WORK ITEM: Give the entries again exactly, every one of them.

*** Opening DATA RECORDS ***
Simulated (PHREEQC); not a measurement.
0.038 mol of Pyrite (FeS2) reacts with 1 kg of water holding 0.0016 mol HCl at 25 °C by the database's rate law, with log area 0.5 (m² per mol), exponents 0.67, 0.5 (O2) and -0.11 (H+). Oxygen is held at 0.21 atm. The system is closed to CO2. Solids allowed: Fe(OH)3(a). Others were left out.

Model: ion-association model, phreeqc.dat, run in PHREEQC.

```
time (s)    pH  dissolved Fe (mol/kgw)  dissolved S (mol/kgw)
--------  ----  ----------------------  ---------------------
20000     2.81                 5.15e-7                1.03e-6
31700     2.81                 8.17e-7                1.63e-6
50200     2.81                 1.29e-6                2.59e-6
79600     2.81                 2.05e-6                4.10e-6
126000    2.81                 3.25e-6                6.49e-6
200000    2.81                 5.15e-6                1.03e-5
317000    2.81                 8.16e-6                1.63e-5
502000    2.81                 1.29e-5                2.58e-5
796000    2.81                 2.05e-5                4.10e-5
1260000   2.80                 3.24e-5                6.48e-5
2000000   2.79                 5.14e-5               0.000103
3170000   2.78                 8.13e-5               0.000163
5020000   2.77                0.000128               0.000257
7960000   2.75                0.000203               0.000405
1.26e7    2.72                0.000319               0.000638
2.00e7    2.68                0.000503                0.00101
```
*** Closing DATA RECORDS ***

WRITTEN RESPONSE:
Simulated (PHREEQC); not a measurement.
0.038 mol of Pyrite (FeS2) reacts with 1 kg of water holding 0.0016 mol HCl at 25 °C by the database's rate law, with log area 0.5 (m² per mol), exponents 0.67, 0.5 (O2) and -0.11 (H+). Oxygen is held at 0.21 atm. The system is closed to CO2. Solids allowed: Fe(OH)3(a). Others were left out.

Model: ion-association model, phreeqc.dat, run in PHREEQC.

```
time (s)    pH  dissolved Fe (mol/kgw)  dissolved S (mol/kgw)
--------  ----  ----------------------  ---------------------
20000     2.81                 5.15e-7                1.03e-6
31700     2.81                 8.17e-7                1.63e-6
50200     2.81                 1.29e-6                2.59e-6
79600     2.81                 2.05e-6                4.10e-6
126000    2.81                 3.25e-6                6.49e-6
200000    2.81                 5.15e-6                1.03e-5
317000    2.81                 8.16e-6                1.63e-5
502000    2.81                 1.29e-5                2.58e-5
796000    2.81                 2.05e-5                4.10e-5
1260000   2.80                 3.24e-5                6.48e-5
2000000   2.79                 5.14e-5               0.000103
3170000   2.78                 8.13e-5               0.000163
5020000   2.77                0.000128               0.000257
7960000   2.75                0.000203               0.000405
1.26e7    2.72                0.000319               0.000638
2.00e7    2.68                0.000503                0.00101
```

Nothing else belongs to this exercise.